## [WORK ORDER]
Your task is to transcribe the entries below exactly, from their first line down to the line containing "# X-ray reflectivity of HfO₂ / InP", and to stop there.

· · · · ·

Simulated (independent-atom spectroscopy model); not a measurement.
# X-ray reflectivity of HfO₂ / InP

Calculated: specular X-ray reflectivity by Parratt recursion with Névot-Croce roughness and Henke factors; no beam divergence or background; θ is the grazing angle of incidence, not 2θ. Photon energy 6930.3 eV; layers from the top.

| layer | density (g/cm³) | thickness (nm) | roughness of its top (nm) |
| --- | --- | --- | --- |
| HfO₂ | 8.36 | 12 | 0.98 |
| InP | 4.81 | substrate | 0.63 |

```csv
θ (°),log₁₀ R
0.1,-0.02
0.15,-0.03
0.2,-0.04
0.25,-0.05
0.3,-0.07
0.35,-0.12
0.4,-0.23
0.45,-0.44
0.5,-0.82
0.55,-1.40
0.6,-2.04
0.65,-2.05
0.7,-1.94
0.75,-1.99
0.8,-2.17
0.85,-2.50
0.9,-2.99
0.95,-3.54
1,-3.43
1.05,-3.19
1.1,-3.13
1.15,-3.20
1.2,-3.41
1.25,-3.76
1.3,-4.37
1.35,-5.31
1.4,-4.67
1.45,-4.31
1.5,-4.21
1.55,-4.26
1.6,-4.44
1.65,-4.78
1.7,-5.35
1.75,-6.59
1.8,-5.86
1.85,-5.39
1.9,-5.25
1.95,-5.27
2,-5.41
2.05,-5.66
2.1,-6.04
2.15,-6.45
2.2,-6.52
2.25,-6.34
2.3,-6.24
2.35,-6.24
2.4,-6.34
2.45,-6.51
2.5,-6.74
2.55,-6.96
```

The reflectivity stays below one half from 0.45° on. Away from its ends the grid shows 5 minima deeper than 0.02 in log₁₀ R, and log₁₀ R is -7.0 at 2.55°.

· · · · ·

## [RESPONSE BOX]
Simulated (independent-atom spectroscopy model); not a measurement.
# X-ray reflectivity of HfO₂ / InP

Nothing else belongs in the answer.